- **WORK TASK**
Word for word, restate each entry that appears below.

======== DATA ========

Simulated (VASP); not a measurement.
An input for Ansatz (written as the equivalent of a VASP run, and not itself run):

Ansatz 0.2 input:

========

- **ANSWER BOX**
Simulated (VASP); not a measurement.
An input for Ansatz (written as the equivalent of a VASP run, and not itself run):

Ansatz 0.2 input:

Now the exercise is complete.